__Action item__
Starting with the opening line of the material, restate every line word for word, and end on the line containing "symmetry | x | y | z |".

__Source data__
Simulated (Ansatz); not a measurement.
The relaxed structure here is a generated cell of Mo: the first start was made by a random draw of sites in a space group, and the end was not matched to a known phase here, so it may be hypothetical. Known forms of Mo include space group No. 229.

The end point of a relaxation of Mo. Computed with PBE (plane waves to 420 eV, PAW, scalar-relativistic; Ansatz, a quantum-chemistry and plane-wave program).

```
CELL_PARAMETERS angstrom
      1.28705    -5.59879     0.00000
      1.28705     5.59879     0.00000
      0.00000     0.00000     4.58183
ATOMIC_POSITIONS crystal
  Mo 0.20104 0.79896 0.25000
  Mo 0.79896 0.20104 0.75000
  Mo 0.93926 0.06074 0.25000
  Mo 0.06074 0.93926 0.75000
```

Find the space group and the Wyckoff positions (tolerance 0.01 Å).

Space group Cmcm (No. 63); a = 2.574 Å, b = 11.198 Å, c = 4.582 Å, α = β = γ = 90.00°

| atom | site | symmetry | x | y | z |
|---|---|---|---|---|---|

__Answer area__
Simulated (Ansatz); not a measurement.
The relaxed structure here is a generated cell of Mo: the first start was made by a random draw of sites in a space group, and the end was not matched to a known phase here, so it may be hypothetical. Known forms of Mo include space group No. 229.

The end point of a relaxation of Mo. Computed with PBE (plane waves to 420 eV, PAW, scalar-relativistic; Ansatz, a quantum-chemistry and plane-wave program).

```
CELL_PARAMETERS angstrom
      1.28705    -5.59879     0.00000
      1.28705     5.59879     0.00000
      0.00000     0.00000     4.58183
ATOMIC_POSITIONS crystal
  Mo 0.20104 0.79896 0.25000
  Mo 0.79896 0.20104 0.75000
  Mo 0.93926 0.06074 0.25000
  Mo 0.06074 0.93926 0.75000
```

Find the space group and the Wyckoff positions (tolerance 0.01 Å).

Space group Cmcm (No. 63); a = 2.574 Å, b = 11.198 Å, c = 4.582 Å, α = β = γ = 90.00°

| atom | site | symmetry | x | y | z |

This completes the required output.